◆ ◆ ◆ ◆

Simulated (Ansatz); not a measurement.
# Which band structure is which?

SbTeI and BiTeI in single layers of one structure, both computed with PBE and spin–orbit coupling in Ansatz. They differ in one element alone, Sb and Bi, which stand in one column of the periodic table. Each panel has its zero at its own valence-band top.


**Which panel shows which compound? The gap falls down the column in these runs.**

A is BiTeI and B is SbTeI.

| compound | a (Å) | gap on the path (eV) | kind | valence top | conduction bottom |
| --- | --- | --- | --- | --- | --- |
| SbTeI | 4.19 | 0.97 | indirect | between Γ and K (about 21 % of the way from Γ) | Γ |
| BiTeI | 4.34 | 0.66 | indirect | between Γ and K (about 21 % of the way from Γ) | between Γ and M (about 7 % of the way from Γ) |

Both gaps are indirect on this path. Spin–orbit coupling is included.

◆ ◆ ◆ ◆

» **Brief**
Nothing should be left out: return all of the records exactly.

» **Reply**
Simulated (Ansatz); not a measurement.
# Which band structure is which?

SbTeI and BiTeI in single layers of one structure, both computed with PBE and spin–orbit coupling in Ansatz. They differ in one element alone, Sb and Bi, which stand in one column of the periodic table. Each panel has its zero at its own valence-band top.


**Which panel shows which compound? The gap falls down the column in these runs.**

A is BiTeI and B is SbTeI.

| compound | a (Å) | gap on the path (eV) | kind | valence top | conduction bottom |
| --- | --- | --- | --- | --- | --- |
| SbTeI | 4.19 | 0.97 | indirect | between Γ and K (about 21 % of the way from Γ) | Γ |
| BiTeI | 4.34 | 0.66 | indirect | between Γ and K (about 21 % of the way from Γ) | between Γ and M (about 7 % of the way from Γ) |

Both gaps are indirect on this path. Spin–orbit coupling is included.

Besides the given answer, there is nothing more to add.